Stored data –
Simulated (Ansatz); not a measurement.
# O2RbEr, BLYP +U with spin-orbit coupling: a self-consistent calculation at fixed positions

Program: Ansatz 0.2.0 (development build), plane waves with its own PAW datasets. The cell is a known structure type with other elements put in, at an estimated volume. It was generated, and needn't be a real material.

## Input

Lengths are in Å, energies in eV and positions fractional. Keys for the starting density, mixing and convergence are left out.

Action item – Each line of the material should be echoed exactly.

Task response –
Simulated (Ansatz); not a measurement.
# O2RbEr, BLYP +U with spin-orbit coupling: a self-consistent calculation at fixed positions

Program: Ansatz 0.2.0 (development build), plane waves with its own PAW datasets. The cell is a known structure type with other elements put in, at an estimated volume. It was generated, and needn't be a real material.

## Input

Lengths are in Å, energies in eV and positions fractional. Keys for the starting density, mixing and convergence are left out.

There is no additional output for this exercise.